__SUPPLIED ENTRIES__.
*** Begin section ***
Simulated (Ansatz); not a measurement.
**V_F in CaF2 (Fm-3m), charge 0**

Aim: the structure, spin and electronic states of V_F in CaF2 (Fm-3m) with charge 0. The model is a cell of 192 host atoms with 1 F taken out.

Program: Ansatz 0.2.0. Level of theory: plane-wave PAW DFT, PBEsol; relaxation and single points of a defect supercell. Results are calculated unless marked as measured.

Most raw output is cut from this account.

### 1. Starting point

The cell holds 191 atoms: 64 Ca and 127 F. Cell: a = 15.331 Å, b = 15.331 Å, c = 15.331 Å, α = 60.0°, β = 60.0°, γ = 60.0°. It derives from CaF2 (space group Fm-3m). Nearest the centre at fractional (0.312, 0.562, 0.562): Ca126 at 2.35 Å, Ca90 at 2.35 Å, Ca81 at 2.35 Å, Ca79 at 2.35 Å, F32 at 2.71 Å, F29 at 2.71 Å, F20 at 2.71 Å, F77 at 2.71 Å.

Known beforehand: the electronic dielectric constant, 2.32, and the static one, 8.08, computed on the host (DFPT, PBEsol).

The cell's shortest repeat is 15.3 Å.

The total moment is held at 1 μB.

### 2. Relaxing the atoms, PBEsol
*** End section ***

__REQUIREMENT__. Reproduce word for word the material above, starting with the line that has "Aim: the structure, spin" and stopping after the line that has "The total moment is held at 1 μB.".

__TASK SOLUTION__.
Aim: the structure, spin and electronic states of V_F in CaF2 (Fm-3m) with charge 0. The model is a cell of 192 host atoms with 1 F taken out.

Program: Ansatz 0.2.0. Level of theory: plane-wave PAW DFT, PBEsol; relaxation and single points of a defect supercell. Results are calculated unless marked as measured.

Most raw output is cut from this account.

### 1. Starting point

The cell holds 191 atoms: 64 Ca and 127 F. Cell: a = 15.331 Å, b = 15.331 Å, c = 15.331 Å, α = 60.0°, β = 60.0°, γ = 60.0°. It derives from CaF2 (space group Fm-3m). Nearest the centre at fractional (0.312, 0.562, 0.562): Ca126 at 2.35 Å, Ca90 at 2.35 Å, Ca81 at 2.35 Å, Ca79 at 2.35 Å, F32 at 2.71 Å, F29 at 2.71 Å, F20 at 2.71 Å, F77 at 2.71 Å.

Known beforehand: the electronic dielectric constant, 2.32, and the static one, 8.08, computed on the host (DFPT, PBEsol).

The cell's shortest repeat is 15.3 Å.

The total moment is held at 1 μB.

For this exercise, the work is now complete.